- _Excerpted data_
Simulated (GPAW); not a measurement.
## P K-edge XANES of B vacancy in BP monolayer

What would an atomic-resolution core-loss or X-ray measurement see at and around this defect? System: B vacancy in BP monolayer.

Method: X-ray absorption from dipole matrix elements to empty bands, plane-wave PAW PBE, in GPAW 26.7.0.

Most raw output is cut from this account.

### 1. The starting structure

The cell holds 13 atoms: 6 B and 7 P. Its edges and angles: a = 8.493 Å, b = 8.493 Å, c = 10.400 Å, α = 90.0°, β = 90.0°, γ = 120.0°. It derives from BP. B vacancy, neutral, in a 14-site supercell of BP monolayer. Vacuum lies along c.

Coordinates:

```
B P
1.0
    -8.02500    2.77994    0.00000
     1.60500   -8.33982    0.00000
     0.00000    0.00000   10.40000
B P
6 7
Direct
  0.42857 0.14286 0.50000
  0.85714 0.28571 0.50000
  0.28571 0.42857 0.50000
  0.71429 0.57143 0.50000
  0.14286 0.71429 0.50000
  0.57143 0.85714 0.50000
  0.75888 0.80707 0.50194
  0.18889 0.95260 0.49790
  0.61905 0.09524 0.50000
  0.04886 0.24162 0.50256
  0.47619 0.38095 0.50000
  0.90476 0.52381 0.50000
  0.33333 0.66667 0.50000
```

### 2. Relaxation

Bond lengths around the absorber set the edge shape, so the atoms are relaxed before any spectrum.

- _Assignment_
Write every record out again, letter for letter.

- _Worked solution_
Simulated (GPAW); not a measurement.
## P K-edge XANES of B vacancy in BP monolayer

What would an atomic-resolution core-loss or X-ray measurement see at and around this defect? System: B vacancy in BP monolayer.

Method: X-ray absorption from dipole matrix elements to empty bands, plane-wave PAW PBE, in GPAW 26.7.0.

Most raw output is cut from this account.

### 1. The starting structure

The cell holds 13 atoms: 6 B and 7 P. Its edges and angles: a = 8.493 Å, b = 8.493 Å, c = 10.400 Å, α = 90.0°, β = 90.0°, γ = 120.0°. It derives from BP. B vacancy, neutral, in a 14-site supercell of BP monolayer. Vacuum lies along c.

Coordinates:

```
B P
1.0
    -8.02500    2.77994    0.00000
     1.60500   -8.33982    0.00000
     0.00000    0.00000   10.40000
B P
6 7
Direct
  0.42857 0.14286 0.50000
  0.85714 0.28571 0.50000
  0.28571 0.42857 0.50000
  0.71429 0.57143 0.50000
  0.14286 0.71429 0.50000
  0.57143 0.85714 0.50000
  0.75888 0.80707 0.50194
  0.18889 0.95260 0.49790
  0.61905 0.09524 0.50000
  0.04886 0.24162 0.50256
  0.47619 0.38095 0.50000
  0.90476 0.52381 0.50000
  0.33333 0.66667 0.50000
```

### 2. Relaxation

Bond lengths around the absorber set the edge shape, so the atoms are relaxed before any spectrum.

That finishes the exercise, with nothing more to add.